** Excerpted data follows **

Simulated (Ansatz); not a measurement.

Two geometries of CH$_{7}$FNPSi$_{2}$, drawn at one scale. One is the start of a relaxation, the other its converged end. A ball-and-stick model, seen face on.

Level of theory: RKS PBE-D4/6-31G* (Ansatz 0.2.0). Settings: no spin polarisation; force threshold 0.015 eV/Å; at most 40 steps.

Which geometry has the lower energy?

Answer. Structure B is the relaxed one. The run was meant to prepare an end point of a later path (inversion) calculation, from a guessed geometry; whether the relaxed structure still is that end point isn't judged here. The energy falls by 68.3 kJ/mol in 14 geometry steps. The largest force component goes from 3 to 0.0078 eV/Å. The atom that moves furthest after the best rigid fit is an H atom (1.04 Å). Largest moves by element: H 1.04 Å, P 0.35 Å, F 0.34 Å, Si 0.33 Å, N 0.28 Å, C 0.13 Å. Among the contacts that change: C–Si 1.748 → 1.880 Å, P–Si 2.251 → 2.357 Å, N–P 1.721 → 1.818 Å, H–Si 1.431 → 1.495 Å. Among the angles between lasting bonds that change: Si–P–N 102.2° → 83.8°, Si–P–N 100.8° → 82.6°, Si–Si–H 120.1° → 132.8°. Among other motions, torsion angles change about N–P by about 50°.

** End of Excerpted data **

## Assigned task
Word for word, restate the lines of the data above that fall between the line holding "Level of theory: RKS" and the line holding "Which geometry has the lower energy?", inclusive, and no other lines.

## Task solution
Level of theory: RKS PBE-D4/6-31G* (Ansatz 0.2.0). Settings: no spin polarisation; force threshold 0.015 eV/Å; at most 40 steps.

Which geometry has the lower energy?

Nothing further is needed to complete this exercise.